Start of EXERCISE DATA

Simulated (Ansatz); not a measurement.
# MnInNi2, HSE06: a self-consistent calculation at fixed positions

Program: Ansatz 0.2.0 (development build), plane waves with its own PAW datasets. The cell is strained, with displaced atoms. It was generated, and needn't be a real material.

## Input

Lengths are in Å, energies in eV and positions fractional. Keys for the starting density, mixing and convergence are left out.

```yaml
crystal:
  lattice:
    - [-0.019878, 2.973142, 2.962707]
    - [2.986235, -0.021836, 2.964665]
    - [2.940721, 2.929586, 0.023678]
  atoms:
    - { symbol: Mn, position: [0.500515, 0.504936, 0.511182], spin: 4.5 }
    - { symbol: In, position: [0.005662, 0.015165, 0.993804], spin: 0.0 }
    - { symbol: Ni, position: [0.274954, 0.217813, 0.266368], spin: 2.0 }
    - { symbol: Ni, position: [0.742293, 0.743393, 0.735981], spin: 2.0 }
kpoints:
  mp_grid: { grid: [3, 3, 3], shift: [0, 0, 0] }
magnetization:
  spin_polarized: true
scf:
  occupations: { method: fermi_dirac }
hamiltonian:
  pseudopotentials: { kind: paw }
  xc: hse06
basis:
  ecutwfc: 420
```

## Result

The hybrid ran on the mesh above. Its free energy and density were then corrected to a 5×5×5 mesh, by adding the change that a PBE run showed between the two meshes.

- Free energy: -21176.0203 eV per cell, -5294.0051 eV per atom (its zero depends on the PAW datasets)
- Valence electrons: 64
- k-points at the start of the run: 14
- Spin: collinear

End of EXERCISE DATA

> WORK ORDER
Take the data above and return it exactly.

> ANSWER AREA
Simulated (Ansatz); not a measurement.
# MnInNi2, HSE06: a self-consistent calculation at fixed positions

Program: Ansatz 0.2.0 (development build), plane waves with its own PAW datasets. The cell is strained, with displaced atoms. It was generated, and needn't be a real material.

## Input

Lengths are in Å, energies in eV and positions fractional. Keys for the starting density, mixing and convergence are left out.

```yaml
crystal:
  lattice:
    - [-0.019878, 2.973142, 2.962707]
    - [2.986235, -0.021836, 2.964665]
    - [2.940721, 2.929586, 0.023678]
  atoms:
    - { symbol: Mn, position: [0.500515, 0.504936, 0.511182], spin: 4.5 }
    - { symbol: In, position: [0.005662, 0.015165, 0.993804], spin: 0.0 }
    - { symbol: Ni, position: [0.274954, 0.217813, 0.266368], spin: 2.0 }
    - { symbol: Ni, position: [0.742293, 0.743393, 0.735981], spin: 2.0 }
kpoints:
  mp_grid: { grid: [3, 3, 3], shift: [0, 0, 0] }
magnetization:
  spin_polarized: true
scf:
  occupations: { method: fermi_dirac }
hamiltonian:
  pseudopotentials: { kind: paw }
  xc: hse06
basis:
  ecutwfc: 420
```

## Result

The hybrid ran on the mesh above. Its free energy and density were then corrected to a 5×5×5 mesh, by adding the change that a PBE run showed between the two meshes.

- Free energy: -21176.0203 eV per cell, -5294.0051 eV per atom (its zero depends on the PAW datasets)
- Valence electrons: 64
- k-points at the start of the run: 14
- Spin: collinear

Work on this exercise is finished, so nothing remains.